[Start of section]

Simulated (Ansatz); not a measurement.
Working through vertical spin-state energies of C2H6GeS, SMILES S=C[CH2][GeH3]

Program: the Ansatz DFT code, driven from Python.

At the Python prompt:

[End of section]

Repeat only what lies between the first line of the data and the line containing "Program: the Ansatz", both of those lines included, exactly as it stands.

Simulated (Ansatz); not a measurement.
Working through vertical spin-state energies of C2H6GeS, SMILES S=C[CH2][GeH3]

Program: the Ansatz DFT code, driven from Python.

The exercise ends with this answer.